• Work request
Copy the lines of the entries exactly, from the opening one to the one holding "Question: What does it relax to?", and leave out everything after.

• Record extracts

---*---

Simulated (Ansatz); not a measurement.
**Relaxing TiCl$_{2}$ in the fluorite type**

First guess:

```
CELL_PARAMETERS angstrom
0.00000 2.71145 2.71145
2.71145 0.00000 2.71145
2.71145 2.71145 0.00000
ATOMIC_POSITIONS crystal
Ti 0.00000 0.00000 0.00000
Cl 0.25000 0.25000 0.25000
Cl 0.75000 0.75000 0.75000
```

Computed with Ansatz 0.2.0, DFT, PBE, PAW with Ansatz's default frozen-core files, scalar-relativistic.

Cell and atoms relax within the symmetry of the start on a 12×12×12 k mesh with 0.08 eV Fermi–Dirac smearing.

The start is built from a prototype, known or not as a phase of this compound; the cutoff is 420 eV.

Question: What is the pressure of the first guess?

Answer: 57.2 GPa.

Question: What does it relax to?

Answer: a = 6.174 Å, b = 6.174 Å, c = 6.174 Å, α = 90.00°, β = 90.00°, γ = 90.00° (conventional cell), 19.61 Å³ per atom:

---*---

• Answer area
Simulated (Ansatz); not a measurement.
**Relaxing TiCl$_{2}$ in the fluorite type**

First guess:

```
CELL_PARAMETERS angstrom
0.00000 2.71145 2.71145
2.71145 0.00000 2.71145
2.71145 2.71145 0.00000
ATOMIC_POSITIONS crystal
Ti 0.00000 0.00000 0.00000
Cl 0.25000 0.25000 0.25000
Cl 0.75000 0.75000 0.75000
```

Computed with Ansatz 0.2.0, DFT, PBE, PAW with Ansatz's default frozen-core files, scalar-relativistic.

Cell and atoms relax within the symmetry of the start on a 12×12×12 k mesh with 0.08 eV Fermi–Dirac smearing.

The start is built from a prototype, known or not as a phase of this compound; the cutoff is 420 eV.

Question: What is the pressure of the first guess?

Answer: 57.2 GPa.

Question: What does it relax to?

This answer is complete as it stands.